Nothing but the lines from the one with "5.92 (xx = yy), 5.48 (zz)." down to the one with "The start of" should be returned, exactly and with both ends included, from the material below.

Supplied data
......

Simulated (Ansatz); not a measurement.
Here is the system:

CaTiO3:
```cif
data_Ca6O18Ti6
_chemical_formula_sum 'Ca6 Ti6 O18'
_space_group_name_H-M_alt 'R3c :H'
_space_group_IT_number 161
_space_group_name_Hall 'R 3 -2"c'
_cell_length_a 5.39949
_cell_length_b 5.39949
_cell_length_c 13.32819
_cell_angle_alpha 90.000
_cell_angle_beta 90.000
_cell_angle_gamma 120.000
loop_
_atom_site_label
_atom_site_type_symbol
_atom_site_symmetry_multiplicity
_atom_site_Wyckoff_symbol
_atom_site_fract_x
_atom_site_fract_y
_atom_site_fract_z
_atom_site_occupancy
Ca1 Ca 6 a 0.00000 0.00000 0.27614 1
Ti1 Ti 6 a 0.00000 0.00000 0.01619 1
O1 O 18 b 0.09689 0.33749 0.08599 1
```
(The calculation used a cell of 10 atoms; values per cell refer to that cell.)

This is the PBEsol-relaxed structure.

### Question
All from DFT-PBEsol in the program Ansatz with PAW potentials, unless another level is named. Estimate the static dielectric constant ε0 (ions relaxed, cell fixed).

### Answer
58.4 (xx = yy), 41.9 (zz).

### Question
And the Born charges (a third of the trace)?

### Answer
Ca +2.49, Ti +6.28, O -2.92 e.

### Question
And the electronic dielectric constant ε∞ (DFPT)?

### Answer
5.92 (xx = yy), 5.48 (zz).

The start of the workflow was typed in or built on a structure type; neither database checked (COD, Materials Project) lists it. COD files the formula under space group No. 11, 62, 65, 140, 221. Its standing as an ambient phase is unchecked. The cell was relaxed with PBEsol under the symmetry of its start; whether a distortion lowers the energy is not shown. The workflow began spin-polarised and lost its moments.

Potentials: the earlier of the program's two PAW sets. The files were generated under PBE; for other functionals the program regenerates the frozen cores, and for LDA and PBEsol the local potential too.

......

Exercise response
5.92 (xx = yy), 5.48 (zz).

The start of the workflow was typed in or built on a structure type; neither database checked (COD, Materials Project) lists it. COD files the formula under space group No. 11, 62, 65, 140, 221. Its standing as an ambient phase is unchecked. The cell was relaxed with PBEsol under the symmetry of its start; whether a distortion lowers the energy is not shown. The workflow began spin-polarised and lost its moments.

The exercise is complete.